* [Exercise data]:
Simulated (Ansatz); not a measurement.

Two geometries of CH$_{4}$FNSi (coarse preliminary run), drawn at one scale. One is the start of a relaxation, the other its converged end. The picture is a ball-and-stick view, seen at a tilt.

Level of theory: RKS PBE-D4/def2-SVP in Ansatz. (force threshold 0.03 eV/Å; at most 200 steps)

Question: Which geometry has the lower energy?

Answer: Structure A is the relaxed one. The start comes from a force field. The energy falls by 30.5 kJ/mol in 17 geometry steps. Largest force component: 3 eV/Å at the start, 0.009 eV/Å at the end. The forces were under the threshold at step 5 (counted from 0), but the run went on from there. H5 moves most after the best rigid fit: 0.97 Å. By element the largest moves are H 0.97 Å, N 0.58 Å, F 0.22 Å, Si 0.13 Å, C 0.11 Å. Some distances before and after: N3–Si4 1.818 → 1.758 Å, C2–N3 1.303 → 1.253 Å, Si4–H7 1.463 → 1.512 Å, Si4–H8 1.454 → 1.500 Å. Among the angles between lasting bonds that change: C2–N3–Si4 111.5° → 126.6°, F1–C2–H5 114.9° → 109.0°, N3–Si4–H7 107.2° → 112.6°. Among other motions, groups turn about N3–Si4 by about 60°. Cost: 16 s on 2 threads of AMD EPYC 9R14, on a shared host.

* [Work task]:
Print every record above once more, exactly as written.

* [Task response]:
Simulated (Ansatz); not a measurement.

Two geometries of CH$_{4}$FNSi (coarse preliminary run), drawn at one scale. One is the start of a relaxation, the other its converged end. The picture is a ball-and-stick view, seen at a tilt.

Level of theory: RKS PBE-D4/def2-SVP in Ansatz. (force threshold 0.03 eV/Å; at most 200 steps)

Question: Which geometry has the lower energy?

Answer: Structure A is the relaxed one. The start comes from a force field. The energy falls by 30.5 kJ/mol in 17 geometry steps. Largest force component: 3 eV/Å at the start, 0.009 eV/Å at the end. The forces were under the threshold at step 5 (counted from 0), but the run went on from there. H5 moves most after the best rigid fit: 0.97 Å. By element the largest moves are H 0.97 Å, N 0.58 Å, F 0.22 Å, Si 0.13 Å, C 0.11 Å. Some distances before and after: N3–Si4 1.818 → 1.758 Å, C2–N3 1.303 → 1.253 Å, Si4–H7 1.463 → 1.512 Å, Si4–H8 1.454 → 1.500 Å. Among the angles between lasting bonds that change: C2–N3–Si4 111.5° → 126.6°, F1–C2–H5 114.9° → 109.0°, N3–Si4–H7 107.2° → 112.6°. Among other motions, groups turn about N3–Si4 by about 60°. Cost: 16 s on 2 threads of AMD EPYC 9R14, on a shared host.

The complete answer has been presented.